Transcribe the data exactly. Leave nothing out.

Raw data:
= = = =
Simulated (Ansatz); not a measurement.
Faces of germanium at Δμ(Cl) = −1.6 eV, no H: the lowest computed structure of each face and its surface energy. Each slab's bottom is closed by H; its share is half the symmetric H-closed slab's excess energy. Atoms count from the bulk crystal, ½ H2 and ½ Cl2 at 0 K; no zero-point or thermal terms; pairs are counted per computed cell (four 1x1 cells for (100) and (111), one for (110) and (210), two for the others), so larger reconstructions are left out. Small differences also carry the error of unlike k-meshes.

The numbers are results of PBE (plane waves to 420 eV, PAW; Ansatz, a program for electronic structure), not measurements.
= = = =

Written solution:
Simulated (Ansatz); not a measurement.
Faces of germanium at Δμ(Cl) = −1.6 eV, no H: the lowest computed structure of each face and its surface energy. Each slab's bottom is closed by H; its share is half the symmetric H-closed slab's excess energy. Atoms count from the bulk crystal, ½ H2 and ½ Cl2 at 0 K; no zero-point or thermal terms; pairs are counted per computed cell (four 1x1 cells for (100) and (111), one for (110) and (210), two for the others), so larger reconstructions are left out. Small differences also carry the error of unlike k-meshes.

The numbers are results of PBE (plane waves to 420 eV, PAW; Ansatz, a program for electronic structure), not measurements.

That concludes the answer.